=== Section Start ===
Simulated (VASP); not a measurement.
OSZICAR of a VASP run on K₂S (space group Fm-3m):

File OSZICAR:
=== Section End ===

§ Required action
Set down the records again verbatim, so that each word stays as it is.

§ Your response
Simulated (VASP); not a measurement.
OSZICAR of a VASP run on K₂S (space group Fm-3m):

File OSZICAR:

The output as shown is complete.